§ **Requirement**
Each entry must be reproduced precisely as it stands.

§ **Data section**
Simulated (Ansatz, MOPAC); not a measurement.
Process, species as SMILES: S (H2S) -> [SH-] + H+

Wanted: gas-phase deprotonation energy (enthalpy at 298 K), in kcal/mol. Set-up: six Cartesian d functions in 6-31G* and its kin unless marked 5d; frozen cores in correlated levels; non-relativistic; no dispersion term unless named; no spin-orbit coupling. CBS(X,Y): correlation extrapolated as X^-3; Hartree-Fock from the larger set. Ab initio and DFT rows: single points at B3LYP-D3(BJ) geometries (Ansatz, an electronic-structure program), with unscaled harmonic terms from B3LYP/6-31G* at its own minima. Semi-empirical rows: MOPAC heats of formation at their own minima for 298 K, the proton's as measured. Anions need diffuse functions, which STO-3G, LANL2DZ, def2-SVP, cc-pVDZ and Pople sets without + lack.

§ **Result**
Simulated (Ansatz, MOPAC); not a measurement.
Process, species as SMILES: S (H2S) -> [SH-] + H+

Wanted: gas-phase deprotonation energy (enthalpy at 298 K), in kcal/mol. Set-up: six Cartesian d functions in 6-31G* and its kin unless marked 5d; frozen cores in correlated levels; non-relativistic; no dispersion term unless named; no spin-orbit coupling. CBS(X,Y): correlation extrapolated as X^-3; Hartree-Fock from the larger set. Ab initio and DFT rows: single points at B3LYP-D3(BJ) geometries (Ansatz, an electronic-structure program), with unscaled harmonic terms from B3LYP/6-31G* at its own minima. Semi-empirical rows: MOPAC heats of formation at their own minima for 298 K, the proton's as measured. Anions need diffuse functions, which STO-3G, LANL2DZ, def2-SVP, cc-pVDZ and Pople sets without + lack.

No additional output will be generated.